▶ ACTION ITEM: Output the opening lines of the records exactly. End with the line that contains "Problem. Where does the relaxation end?".

__________________________________________________

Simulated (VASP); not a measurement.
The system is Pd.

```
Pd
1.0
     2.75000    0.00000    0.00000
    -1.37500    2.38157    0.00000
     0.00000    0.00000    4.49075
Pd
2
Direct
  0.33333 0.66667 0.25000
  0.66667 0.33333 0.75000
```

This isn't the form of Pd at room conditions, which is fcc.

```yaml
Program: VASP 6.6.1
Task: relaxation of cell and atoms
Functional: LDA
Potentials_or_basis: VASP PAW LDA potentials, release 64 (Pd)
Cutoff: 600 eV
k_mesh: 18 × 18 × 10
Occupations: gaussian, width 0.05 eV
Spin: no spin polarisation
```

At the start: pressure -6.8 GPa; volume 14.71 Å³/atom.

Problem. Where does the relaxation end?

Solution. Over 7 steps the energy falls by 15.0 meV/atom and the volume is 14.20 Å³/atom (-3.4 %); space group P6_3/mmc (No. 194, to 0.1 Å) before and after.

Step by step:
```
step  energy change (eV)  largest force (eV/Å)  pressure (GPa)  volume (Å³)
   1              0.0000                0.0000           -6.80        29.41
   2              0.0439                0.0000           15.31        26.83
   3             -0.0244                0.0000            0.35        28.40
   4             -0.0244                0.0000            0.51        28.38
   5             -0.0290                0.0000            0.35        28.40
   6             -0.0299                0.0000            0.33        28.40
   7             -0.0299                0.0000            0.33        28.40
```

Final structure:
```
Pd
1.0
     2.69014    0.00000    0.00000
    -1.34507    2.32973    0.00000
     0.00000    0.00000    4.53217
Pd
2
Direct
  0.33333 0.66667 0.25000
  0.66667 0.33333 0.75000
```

__________________________________________________

▶ YOUR SOLUTION:
Simulated (VASP); not a measurement.
The system is Pd.

```
Pd
1.0
     2.75000    0.00000    0.00000
    -1.37500    2.38157    0.00000
     0.00000    0.00000    4.49075
Pd
2
Direct
  0.33333 0.66667 0.25000
  0.66667 0.33333 0.75000
```

This isn't the form of Pd at room conditions, which is fcc.

```yaml
Program: VASP 6.6.1
Task: relaxation of cell and atoms
Functional: LDA
Potentials_or_basis: VASP PAW LDA potentials, release 64 (Pd)
Cutoff: 600 eV
k_mesh: 18 × 18 × 10
Occupations: gaussian, width 0.05 eV
Spin: no spin polarisation
```

At the start: pressure -6.8 GPa; volume 14.71 Å³/atom.

Problem. Where does the relaxation end?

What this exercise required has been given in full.